## Record extracts
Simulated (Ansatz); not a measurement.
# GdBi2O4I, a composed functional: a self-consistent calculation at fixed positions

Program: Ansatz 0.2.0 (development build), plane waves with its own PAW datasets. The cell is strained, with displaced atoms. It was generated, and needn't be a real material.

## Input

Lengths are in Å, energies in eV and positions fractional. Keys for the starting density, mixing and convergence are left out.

## Required action
Retype each entry exactly.

## Reply
Simulated (Ansatz); not a measurement.
# GdBi2O4I, a composed functional: a self-consistent calculation at fixed positions

Program: Ansatz 0.2.0 (development build), plane waves with its own PAW datasets. The cell is strained, with displaced atoms. It was generated, and needn't be a real material.

## Input

Lengths are in Å, energies in eV and positions fractional. Keys for the starting density, mixing and convergence are left out.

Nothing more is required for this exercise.